> ACTION ITEM: Could you restate the entries below word for word?

> RECORDS SHOWN:
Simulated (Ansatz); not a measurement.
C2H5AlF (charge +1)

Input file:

> YOUR RESPONSE:
Simulated (Ansatz); not a measurement.
C2H5AlF (charge +1)

Input file:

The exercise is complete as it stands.